REQUIRED ACTION:
Would you write out the data below exactly, with every line intact?

SUPPLIED MATERIAL:
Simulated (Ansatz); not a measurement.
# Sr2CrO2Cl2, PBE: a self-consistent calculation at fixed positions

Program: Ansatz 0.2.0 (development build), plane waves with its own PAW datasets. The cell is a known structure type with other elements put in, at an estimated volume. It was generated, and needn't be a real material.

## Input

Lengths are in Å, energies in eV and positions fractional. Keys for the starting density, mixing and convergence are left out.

TASK RESPONSE:
Simulated (Ansatz); not a measurement.
# Sr2CrO2Cl2, PBE: a self-consistent calculation at fixed positions

Program: Ansatz 0.2.0 (development build), plane waves with its own PAW datasets. The cell is a known structure type with other elements put in, at an estimated volume. It was generated, and needn't be a real material.

## Input

Lengths are in Å, energies in eV and positions fractional. Keys for the starting density, mixing and convergence are left out.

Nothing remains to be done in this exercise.